## ACTION ITEM
Exactly as given, output all the records that follow.

━━━━━━━━

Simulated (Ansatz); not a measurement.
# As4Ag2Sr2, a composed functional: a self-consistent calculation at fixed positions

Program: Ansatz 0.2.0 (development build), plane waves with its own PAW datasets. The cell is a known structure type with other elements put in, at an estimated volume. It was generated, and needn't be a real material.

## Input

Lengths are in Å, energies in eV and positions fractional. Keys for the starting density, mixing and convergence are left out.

━━━━━━━━

## ANSWER SECTION
Simulated (Ansatz); not a measurement.
# As4Ag2Sr2, a composed functional: a self-consistent calculation at fixed positions

Program: Ansatz 0.2.0 (development build), plane waves with its own PAW datasets. The cell is a known structure type with other elements put in, at an estimated volume. It was generated, and needn't be a real material.

## Input

Lengths are in Å, energies in eV and positions fractional. Keys for the starting density, mixing and convergence are left out.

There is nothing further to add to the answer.